**Work instruction**
Could each record be restated word for word?

**Material shown**
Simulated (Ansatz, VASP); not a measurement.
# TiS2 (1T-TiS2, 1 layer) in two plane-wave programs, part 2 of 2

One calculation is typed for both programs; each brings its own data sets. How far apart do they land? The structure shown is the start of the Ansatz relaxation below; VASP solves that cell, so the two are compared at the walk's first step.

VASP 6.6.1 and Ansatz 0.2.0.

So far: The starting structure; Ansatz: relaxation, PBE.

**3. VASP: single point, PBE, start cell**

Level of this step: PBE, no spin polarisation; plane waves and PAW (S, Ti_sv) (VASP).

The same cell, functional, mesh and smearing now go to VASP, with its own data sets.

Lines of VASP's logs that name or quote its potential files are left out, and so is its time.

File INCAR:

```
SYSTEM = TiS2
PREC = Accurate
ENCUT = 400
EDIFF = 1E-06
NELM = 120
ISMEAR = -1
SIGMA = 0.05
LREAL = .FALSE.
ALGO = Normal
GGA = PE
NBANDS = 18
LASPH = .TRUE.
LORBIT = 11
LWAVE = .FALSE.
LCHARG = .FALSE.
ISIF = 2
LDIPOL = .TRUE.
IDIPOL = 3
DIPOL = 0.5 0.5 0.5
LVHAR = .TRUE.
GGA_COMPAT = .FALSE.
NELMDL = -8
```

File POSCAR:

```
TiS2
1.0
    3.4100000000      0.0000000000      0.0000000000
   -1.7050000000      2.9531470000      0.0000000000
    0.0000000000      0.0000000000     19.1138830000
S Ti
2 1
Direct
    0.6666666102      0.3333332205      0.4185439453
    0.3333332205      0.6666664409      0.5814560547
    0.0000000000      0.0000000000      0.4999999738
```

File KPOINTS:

**Your response**
Simulated (Ansatz, VASP); not a measurement.
# TiS2 (1T-TiS2, 1 layer) in two plane-wave programs, part 2 of 2

One calculation is typed for both programs; each brings its own data sets. How far apart do they land? The structure shown is the start of the Ansatz relaxation below; VASP solves that cell, so the two are compared at the walk's first step.

VASP 6.6.1 and Ansatz 0.2.0.

So far: The starting structure; Ansatz: relaxation, PBE.

**3. VASP: single point, PBE, start cell**

Level of this step: PBE, no spin polarisation; plane waves and PAW (S, Ti_sv) (VASP).

The same cell, functional, mesh and smearing now go to VASP, with its own data sets.

Lines of VASP's logs that name or quote its potential files are left out, and so is its time.

File INCAR:

```
SYSTEM = TiS2
PREC = Accurate
ENCUT = 400
EDIFF = 1E-06
NELM = 120
ISMEAR = -1
SIGMA = 0.05
LREAL = .FALSE.
ALGO = Normal
GGA = PE
NBANDS = 18
LASPH = .TRUE.
LORBIT = 11
LWAVE = .FALSE.
LCHARG = .FALSE.
ISIF = 2
LDIPOL = .TRUE.
IDIPOL = 3
DIPOL = 0.5 0.5 0.5
LVHAR = .TRUE.
GGA_COMPAT = .FALSE.
NELMDL = -8
```

File POSCAR:

```
TiS2
1.0
    3.4100000000      0.0000000000      0.0000000000
   -1.7050000000      2.9531470000      0.0000000000
    0.0000000000      0.0000000000     19.1138830000
S Ti
2 1
Direct
    0.6666666102      0.3333332205      0.4185439453
    0.3333332205      0.6666664409      0.5814560547
    0.0000000000      0.0000000000      0.4999999738
```

File KPOINTS:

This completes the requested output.